▶

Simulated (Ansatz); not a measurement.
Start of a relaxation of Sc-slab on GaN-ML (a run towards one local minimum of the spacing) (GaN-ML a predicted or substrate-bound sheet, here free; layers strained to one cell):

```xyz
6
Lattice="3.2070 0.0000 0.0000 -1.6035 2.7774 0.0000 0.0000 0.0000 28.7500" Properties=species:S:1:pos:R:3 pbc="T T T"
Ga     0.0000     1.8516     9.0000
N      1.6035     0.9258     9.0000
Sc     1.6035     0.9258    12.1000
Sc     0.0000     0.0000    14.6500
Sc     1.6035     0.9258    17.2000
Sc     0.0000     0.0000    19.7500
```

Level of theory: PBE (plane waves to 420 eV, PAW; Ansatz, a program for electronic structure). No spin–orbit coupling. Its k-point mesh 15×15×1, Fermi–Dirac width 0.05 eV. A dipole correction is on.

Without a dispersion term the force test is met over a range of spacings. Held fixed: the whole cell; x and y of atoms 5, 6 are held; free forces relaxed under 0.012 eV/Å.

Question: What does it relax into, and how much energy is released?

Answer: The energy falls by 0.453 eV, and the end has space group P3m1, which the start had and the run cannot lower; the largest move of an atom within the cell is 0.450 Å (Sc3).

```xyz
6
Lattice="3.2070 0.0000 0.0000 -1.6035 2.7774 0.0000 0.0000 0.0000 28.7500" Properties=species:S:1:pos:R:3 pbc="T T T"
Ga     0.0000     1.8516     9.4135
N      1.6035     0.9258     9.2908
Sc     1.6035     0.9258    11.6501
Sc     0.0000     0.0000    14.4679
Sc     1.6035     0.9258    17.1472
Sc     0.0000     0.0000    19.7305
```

◀

- _Work item_
Retype the listing from its first line onward, stopping after the line that contains "Without a dispersion" has been retyped in full.

- _Your response_
Simulated (Ansatz); not a measurement.
Start of a relaxation of Sc-slab on GaN-ML (a run towards one local minimum of the spacing) (GaN-ML a predicted or substrate-bound sheet, here free; layers strained to one cell):

```xyz
6
Lattice="3.2070 0.0000 0.0000 -1.6035 2.7774 0.0000 0.0000 0.0000 28.7500" Properties=species:S:1:pos:R:3 pbc="T T T"
Ga     0.0000     1.8516     9.0000
N      1.6035     0.9258     9.0000
Sc     1.6035     0.9258    12.1000
Sc     0.0000     0.0000    14.6500
Sc     1.6035     0.9258    17.2000
Sc     0.0000     0.0000    19.7500
```

Level of theory: PBE (plane waves to 420 eV, PAW; Ansatz, a program for electronic structure). No spin–orbit coupling. Its k-point mesh 15×15×1, Fermi–Dirac width 0.05 eV. A dipole correction is on.

Without a dispersion term the force test is met over a range of spacings. Held fixed: the whole cell; x and y of atoms 5, 6 are held; free forces relaxed under 0.012 eV/Å.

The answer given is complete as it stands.